### [Brief]
Each record below should appear again exactly as written.

• • • •
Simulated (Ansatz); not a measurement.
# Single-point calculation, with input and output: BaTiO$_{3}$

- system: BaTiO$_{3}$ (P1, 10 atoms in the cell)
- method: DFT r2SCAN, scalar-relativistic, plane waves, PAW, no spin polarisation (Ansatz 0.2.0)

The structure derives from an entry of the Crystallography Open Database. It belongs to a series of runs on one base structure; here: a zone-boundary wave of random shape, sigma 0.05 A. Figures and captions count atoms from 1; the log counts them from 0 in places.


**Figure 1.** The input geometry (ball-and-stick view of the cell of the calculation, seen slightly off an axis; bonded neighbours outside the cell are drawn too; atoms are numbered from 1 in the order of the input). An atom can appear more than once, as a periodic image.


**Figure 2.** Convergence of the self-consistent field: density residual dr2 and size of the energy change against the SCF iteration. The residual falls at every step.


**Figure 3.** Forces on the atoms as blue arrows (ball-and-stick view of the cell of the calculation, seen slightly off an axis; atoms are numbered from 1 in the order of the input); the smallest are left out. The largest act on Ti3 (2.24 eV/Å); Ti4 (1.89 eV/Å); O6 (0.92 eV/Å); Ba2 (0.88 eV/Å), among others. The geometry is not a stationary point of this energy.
• • • •

### [Solution]
Simulated (Ansatz); not a measurement.
# Single-point calculation, with input and output: BaTiO$_{3}$

- system: BaTiO$_{3}$ (P1, 10 atoms in the cell)
- method: DFT r2SCAN, scalar-relativistic, plane waves, PAW, no spin polarisation (Ansatz 0.2.0)

The structure derives from an entry of the Crystallography Open Database. It belongs to a series of runs on one base structure; here: a zone-boundary wave of random shape, sigma 0.05 A. Figures and captions count atoms from 1; the log counts them from 0 in places.


**Figure 1.** The input geometry (ball-and-stick view of the cell of the calculation, seen slightly off an axis; bonded neighbours outside the cell are drawn too; atoms are numbered from 1 in the order of the input). An atom can appear more than once, as a periodic image.


**Figure 2.** Convergence of the self-consistent field: density residual dr2 and size of the energy change against the SCF iteration. The residual falls at every step.


**Figure 3.** Forces on the atoms as blue arrows (ball-and-stick view of the cell of the calculation, seen slightly off an axis; atoms are numbered from 1 in the order of the input); the smallest are left out. The largest act on Ti3 (2.24 eV/Å); Ti4 (1.89 eV/Å); O6 (0.92 eV/Å); Ba2 (0.88 eV/Å), among others. The geometry is not a stationary point of this energy.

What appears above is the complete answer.